The full listing, reproduced exactly, is what the response must contain.

GIVEN RECORDS:
════════════════
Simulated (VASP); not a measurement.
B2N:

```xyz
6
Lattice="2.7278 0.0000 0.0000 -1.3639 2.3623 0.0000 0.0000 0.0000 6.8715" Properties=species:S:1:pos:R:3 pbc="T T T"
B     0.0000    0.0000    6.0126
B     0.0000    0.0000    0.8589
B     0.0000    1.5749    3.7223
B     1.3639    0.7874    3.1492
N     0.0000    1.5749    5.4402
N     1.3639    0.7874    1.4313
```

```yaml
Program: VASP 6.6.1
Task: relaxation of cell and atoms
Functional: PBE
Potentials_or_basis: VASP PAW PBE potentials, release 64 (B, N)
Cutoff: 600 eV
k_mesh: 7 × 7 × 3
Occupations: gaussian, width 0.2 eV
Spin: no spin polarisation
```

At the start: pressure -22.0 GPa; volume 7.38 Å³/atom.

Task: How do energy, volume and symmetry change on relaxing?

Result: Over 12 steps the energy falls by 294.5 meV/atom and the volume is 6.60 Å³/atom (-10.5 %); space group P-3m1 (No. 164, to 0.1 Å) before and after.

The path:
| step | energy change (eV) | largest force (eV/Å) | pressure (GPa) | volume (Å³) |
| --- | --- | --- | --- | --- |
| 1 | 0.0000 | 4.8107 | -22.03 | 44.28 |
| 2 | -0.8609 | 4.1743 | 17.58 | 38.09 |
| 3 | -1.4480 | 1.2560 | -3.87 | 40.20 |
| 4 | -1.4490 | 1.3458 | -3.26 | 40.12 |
════════════════

PROBLEM SOLUTION:
Simulated (VASP); not a measurement.
B2N:

```xyz
6
Lattice="2.7278 0.0000 0.0000 -1.3639 2.3623 0.0000 0.0000 0.0000 6.8715" Properties=species:S:1:pos:R:3 pbc="T T T"
B     0.0000    0.0000    6.0126
B     0.0000    0.0000    0.8589
B     0.0000    1.5749    3.7223
B     1.3639    0.7874    3.1492
N     0.0000    1.5749    5.4402
N     1.3639    0.7874    1.4313
```

```yaml
Program: VASP 6.6.1
Task: relaxation of cell and atoms
Functional: PBE
Potentials_or_basis: VASP PAW PBE potentials, release 64 (B, N)
Cutoff: 600 eV
k_mesh: 7 × 7 × 3
Occupations: gaussian, width 0.2 eV
Spin: no spin polarisation
```

At the start: pressure -22.0 GPa; volume 7.38 Å³/atom.

Task: How do energy, volume and symmetry change on relaxing?

Result: Over 12 steps the energy falls by 294.5 meV/atom and the volume is 6.60 Å³/atom (-10.5 %); space group P-3m1 (No. 164, to 0.1 Å) before and after.

The path:
| step | energy change (eV) | largest force (eV/Å) | pressure (GPa) | volume (Å³) |
| --- | --- | --- | --- | --- |
| 1 | 0.0000 | 4.8107 | -22.03 | 44.28 |
| 2 | -0.8609 | 4.1743 | 17.58 | 38.09 |
| 3 | -1.4480 | 1.2560 | -3.87 | 40.20 |
| 4 | -1.4490 | 1.3458 | -3.26 | 40.12 |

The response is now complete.